As the answer, set down the lines below from the one containing "A. BrPb (SMILES [Br][Pb], multiplicity 2)" through the one containing "B. C2H2BrCl (SMILES Cl/C=C\Br)", exactly and inclusively, and no others.

==== DATASET RECORDS
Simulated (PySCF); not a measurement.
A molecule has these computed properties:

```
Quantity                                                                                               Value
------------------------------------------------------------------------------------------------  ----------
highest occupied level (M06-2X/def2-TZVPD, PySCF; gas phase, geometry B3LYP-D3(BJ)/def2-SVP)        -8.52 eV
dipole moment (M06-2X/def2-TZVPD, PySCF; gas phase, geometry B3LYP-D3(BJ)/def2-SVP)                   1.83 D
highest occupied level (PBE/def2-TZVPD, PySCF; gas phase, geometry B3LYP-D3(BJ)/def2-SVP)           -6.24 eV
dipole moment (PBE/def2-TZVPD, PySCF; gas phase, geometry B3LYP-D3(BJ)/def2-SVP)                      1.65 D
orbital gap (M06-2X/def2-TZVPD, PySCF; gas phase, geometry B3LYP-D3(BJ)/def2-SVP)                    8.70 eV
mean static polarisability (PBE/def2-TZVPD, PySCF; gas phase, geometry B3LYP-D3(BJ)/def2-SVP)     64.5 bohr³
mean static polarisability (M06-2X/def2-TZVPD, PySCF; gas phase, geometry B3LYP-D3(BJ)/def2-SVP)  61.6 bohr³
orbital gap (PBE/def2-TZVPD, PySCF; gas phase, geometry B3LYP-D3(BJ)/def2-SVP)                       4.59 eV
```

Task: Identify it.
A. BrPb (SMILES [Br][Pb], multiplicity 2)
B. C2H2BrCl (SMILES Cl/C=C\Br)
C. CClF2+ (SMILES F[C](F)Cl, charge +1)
========

→ **EXERCISE ANSWER**:
A. BrPb (SMILES [Br][Pb], multiplicity 2)
B. C2H2BrCl (SMILES Cl/C=C\Br)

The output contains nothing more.